§ **Dataset content**:
··········

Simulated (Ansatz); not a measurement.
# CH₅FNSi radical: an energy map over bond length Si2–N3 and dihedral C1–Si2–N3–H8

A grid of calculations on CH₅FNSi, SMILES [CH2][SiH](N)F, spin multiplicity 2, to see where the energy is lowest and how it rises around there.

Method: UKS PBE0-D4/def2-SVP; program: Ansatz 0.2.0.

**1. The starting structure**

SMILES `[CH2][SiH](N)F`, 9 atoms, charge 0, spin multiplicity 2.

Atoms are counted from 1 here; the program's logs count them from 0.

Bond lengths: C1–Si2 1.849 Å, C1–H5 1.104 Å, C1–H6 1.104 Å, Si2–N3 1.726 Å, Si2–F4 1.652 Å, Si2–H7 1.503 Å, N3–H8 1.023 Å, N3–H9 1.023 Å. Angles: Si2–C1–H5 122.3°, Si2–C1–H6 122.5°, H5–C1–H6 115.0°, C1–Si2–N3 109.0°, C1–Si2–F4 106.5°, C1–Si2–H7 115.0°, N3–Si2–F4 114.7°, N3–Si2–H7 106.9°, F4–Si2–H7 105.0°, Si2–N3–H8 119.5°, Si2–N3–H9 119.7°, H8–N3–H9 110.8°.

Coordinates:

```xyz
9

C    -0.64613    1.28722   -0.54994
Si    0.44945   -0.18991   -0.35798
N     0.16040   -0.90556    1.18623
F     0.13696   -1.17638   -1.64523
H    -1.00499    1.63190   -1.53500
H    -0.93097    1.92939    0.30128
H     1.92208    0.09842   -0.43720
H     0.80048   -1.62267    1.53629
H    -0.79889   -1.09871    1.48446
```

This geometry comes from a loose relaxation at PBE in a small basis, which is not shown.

··········

§ **Work instruction**:
The answer should contain only the lines from the first line of the entries through the line holding "Atoms are counted", each exactly as written.

§ **Task result**:
Simulated (Ansatz); not a measurement.
# CH₅FNSi radical: an energy map over bond length Si2–N3 and dihedral C1–Si2–N3–H8

A grid of calculations on CH₅FNSi, SMILES [CH2][SiH](N)F, spin multiplicity 2, to see where the energy is lowest and how it rises around there.

Method: UKS PBE0-D4/def2-SVP; program: Ansatz 0.2.0.

**1. The starting structure**

SMILES `[CH2][SiH](N)F`, 9 atoms, charge 0, spin multiplicity 2.

Atoms are counted from 1 here; the program's logs count them from 0.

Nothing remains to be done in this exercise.